***

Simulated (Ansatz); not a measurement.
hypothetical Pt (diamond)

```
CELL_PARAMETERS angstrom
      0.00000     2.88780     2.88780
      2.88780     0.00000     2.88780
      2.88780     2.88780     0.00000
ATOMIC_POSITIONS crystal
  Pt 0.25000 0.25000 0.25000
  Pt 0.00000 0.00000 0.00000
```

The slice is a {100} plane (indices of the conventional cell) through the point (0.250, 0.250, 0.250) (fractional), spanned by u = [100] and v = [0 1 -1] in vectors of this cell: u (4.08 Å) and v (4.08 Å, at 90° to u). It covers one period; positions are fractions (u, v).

***

WORK ITEM
Write each line of the data down again exactly as it reads.

EXERCISE OUTPUT
Simulated (Ansatz); not a measurement.
hypothetical Pt (diamond)

```
CELL_PARAMETERS angstrom
      0.00000     2.88780     2.88780
      2.88780     0.00000     2.88780
      2.88780     2.88780     0.00000
ATOMIC_POSITIONS crystal
  Pt 0.25000 0.25000 0.25000
  Pt 0.00000 0.00000 0.00000
```

The slice is a {100} plane (indices of the conventional cell) through the point (0.250, 0.250, 0.250) (fractional), spanned by u = [100] and v = [0 1 -1] in vectors of this cell: u (4.08 Å) and v (4.08 Å, at 90° to u). It covers one period; positions are fractions (u, v).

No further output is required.